───

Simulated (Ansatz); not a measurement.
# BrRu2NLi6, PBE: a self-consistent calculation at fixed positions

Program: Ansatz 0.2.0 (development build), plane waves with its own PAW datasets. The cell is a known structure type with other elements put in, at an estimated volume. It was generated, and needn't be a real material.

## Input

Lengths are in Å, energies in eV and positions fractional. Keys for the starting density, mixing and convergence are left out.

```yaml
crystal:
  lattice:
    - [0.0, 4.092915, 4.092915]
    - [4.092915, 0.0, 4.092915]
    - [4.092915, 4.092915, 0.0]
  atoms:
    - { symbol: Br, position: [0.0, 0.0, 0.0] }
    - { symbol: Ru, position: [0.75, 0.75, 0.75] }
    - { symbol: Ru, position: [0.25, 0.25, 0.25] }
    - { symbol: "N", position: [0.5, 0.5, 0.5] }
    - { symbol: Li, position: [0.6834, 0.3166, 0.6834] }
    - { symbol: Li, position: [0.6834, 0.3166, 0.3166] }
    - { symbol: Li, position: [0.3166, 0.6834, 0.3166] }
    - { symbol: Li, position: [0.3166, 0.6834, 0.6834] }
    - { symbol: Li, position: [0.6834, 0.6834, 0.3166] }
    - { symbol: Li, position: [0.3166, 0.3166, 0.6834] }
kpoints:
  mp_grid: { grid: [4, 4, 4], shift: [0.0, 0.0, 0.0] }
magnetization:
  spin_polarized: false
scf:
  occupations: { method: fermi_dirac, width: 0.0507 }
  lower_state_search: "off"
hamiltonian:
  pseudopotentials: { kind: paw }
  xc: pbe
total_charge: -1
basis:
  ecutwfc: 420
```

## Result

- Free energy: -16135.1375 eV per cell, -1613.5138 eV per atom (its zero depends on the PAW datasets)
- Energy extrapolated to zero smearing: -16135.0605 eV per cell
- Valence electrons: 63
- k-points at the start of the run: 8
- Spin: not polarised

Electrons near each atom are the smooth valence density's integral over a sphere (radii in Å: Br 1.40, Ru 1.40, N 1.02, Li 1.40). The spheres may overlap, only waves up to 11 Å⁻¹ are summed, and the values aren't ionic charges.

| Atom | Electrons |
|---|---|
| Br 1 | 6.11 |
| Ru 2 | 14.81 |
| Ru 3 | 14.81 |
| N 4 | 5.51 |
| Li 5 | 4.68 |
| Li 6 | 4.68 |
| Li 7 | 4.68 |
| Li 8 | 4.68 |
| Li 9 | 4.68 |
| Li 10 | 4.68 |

───

* _Work request_
Each line from the beginning of the entries to the line with "# BrRu2NLi6, PBE: a" must be repeated exactly, with both end lines kept and no other lines given.

* _Written answer_
Simulated (Ansatz); not a measurement.
# BrRu2NLi6, PBE: a self-consistent calculation at fixed positions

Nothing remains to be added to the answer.